[Data to examine Boundary: Start]

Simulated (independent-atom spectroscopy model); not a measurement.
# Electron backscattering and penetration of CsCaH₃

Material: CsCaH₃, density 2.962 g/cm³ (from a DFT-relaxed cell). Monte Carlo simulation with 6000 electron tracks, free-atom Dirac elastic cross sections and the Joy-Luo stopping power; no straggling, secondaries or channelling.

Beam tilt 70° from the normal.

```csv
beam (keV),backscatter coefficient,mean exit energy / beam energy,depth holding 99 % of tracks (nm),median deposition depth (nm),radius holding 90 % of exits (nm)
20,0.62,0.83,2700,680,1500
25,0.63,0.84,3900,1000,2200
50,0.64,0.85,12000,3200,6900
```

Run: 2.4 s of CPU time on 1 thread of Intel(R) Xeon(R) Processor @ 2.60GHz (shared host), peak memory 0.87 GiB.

[Data to examine Boundary: End]

Action item: Print every record above exactly as it stands.

Result:
Simulated (independent-atom spectroscopy model); not a measurement.
# Electron backscattering and penetration of CsCaH₃

Material: CsCaH₃, density 2.962 g/cm³ (from a DFT-relaxed cell). Monte Carlo simulation with 6000 electron tracks, free-atom Dirac elastic cross sections and the Joy-Luo stopping power; no straggling, secondaries or channelling.

Beam tilt 70° from the normal.

```csv
beam (keV),backscatter coefficient,mean exit energy / beam energy,depth holding 99 % of tracks (nm),median deposition depth (nm),radius holding 90 % of exits (nm)
20,0.62,0.83,2700,680,1500
25,0.63,0.84,3900,1000,2200
50,0.64,0.85,12000,3200,6900
```

Run: 2.4 s of CPU time on 1 thread of Intel(R) Xeon(R) Processor @ 2.60GHz (shared host), peak memory 0.87 GiB.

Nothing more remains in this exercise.